★ ★ ★ ★ ★ ★ ★

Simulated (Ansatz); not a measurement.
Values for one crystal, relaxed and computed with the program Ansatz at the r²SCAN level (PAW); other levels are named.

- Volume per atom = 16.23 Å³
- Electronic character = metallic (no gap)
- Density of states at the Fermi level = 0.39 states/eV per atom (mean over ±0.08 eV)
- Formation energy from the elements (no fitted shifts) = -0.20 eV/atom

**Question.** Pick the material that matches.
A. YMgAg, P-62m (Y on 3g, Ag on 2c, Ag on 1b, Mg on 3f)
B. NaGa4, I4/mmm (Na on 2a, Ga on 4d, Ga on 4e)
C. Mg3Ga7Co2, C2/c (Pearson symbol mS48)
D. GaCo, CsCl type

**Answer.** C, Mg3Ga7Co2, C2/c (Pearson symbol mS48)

★ ★ ★ ★ ★ ★ ★

### Work instruction
Line by line, output the records exactly as given.

### Result
Simulated (Ansatz); not a measurement.
Values for one crystal, relaxed and computed with the program Ansatz at the r²SCAN level (PAW); other levels are named.

- Volume per atom = 16.23 Å³
- Electronic character = metallic (no gap)
- Density of states at the Fermi level = 0.39 states/eV per atom (mean over ±0.08 eV)
- Formation energy from the elements (no fitted shifts) = -0.20 eV/atom

**Question.** Pick the material that matches.
A. YMgAg, P-62m (Y on 3g, Ag on 2c, Ag on 1b, Mg on 3f)
B. NaGa4, I4/mmm (Na on 2a, Ga on 4d, Ga on 4e)
C. Mg3Ga7Co2, C2/c (Pearson symbol mS48)
D. GaCo, CsCl type

**Answer.** C, Mg3Ga7Co2, C2/c (Pearson symbol mS48)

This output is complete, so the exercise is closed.